Dataset -
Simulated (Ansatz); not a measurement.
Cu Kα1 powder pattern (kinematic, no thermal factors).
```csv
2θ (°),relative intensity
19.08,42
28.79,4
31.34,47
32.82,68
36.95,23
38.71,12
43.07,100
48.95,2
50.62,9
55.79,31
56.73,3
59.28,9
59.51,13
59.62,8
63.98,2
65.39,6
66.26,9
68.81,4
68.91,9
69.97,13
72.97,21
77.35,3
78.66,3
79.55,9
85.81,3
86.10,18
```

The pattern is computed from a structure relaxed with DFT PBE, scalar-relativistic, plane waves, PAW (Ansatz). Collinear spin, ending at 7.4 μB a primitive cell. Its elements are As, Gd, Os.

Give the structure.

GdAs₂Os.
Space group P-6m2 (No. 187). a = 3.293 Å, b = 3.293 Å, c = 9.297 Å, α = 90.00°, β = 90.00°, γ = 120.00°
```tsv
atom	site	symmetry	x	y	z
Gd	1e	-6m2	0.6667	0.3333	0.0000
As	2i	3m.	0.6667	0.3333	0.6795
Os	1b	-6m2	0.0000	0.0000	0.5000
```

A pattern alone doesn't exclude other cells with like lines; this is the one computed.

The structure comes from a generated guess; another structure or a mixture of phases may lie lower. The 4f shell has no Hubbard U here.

Work order - Restate the data word for word.

Solution -
Simulated (Ansatz); not a measurement.
Cu Kα1 powder pattern (kinematic, no thermal factors).
```csv
2θ (°),relative intensity
19.08,42
28.79,4
31.34,47
32.82,68
36.95,23
38.71,12
43.07,100
48.95,2
50.62,9
55.79,31
56.73,3
59.28,9
59.51,13
59.62,8
63.98,2
65.39,6
66.26,9
68.81,4
68.91,9
69.97,13
72.97,21
77.35,3
78.66,3
79.55,9
85.81,3
86.10,18
```

The pattern is computed from a structure relaxed with DFT PBE, scalar-relativistic, plane waves, PAW (Ansatz). Collinear spin, ending at 7.4 μB a primitive cell. Its elements are As, Gd, Os.

Give the structure.

GdAs₂Os.
Space group P-6m2 (No. 187). a = 3.293 Å, b = 3.293 Å, c = 9.297 Å, α = 90.00°, β = 90.00°, γ = 120.00°
```tsv
atom	site	symmetry	x	y	z
Gd	1e	-6m2	0.6667	0.3333	0.0000
As	2i	3m.	0.6667	0.3333	0.6795
Os	1b	-6m2	0.0000	0.0000	0.5000
```

A pattern alone doesn't exclude other cells with like lines; this is the one computed.

The structure comes from a generated guess; another structure or a mixture of phases may lie lower. The 4f shell has no Hubbard U here.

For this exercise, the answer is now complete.